-*-*-

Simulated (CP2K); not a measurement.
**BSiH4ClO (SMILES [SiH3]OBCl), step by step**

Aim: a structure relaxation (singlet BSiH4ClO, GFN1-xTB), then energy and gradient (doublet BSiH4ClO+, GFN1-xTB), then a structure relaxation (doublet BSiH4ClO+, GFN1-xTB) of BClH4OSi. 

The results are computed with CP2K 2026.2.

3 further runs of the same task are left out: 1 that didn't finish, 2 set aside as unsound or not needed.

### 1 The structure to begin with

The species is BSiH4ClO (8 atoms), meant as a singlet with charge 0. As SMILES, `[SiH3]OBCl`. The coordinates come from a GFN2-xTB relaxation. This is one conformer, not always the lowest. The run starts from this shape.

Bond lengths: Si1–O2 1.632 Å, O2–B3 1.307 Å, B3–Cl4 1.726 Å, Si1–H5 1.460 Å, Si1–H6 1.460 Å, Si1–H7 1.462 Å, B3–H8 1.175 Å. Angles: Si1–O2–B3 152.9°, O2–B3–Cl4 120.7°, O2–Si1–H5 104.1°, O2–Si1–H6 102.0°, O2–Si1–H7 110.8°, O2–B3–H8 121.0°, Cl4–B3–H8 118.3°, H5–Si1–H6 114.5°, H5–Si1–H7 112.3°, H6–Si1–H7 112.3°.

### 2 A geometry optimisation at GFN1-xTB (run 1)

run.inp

-*-*-

> _Work task_:
Ending with the line containing "### 1 The structure to begin with", please print exactly the lines of the material above from its first line onward, and nothing else.

> _Expected answer_:
Simulated (CP2K); not a measurement.
**BSiH4ClO (SMILES [SiH3]OBCl), step by step**

Aim: a structure relaxation (singlet BSiH4ClO, GFN1-xTB), then energy and gradient (doublet BSiH4ClO+, GFN1-xTB), then a structure relaxation (doublet BSiH4ClO+, GFN1-xTB) of BClH4OSi. 

The results are computed with CP2K 2026.2.

3 further runs of the same task are left out: 1 that didn't finish, 2 set aside as unsound or not needed.

### 1 The structure to begin with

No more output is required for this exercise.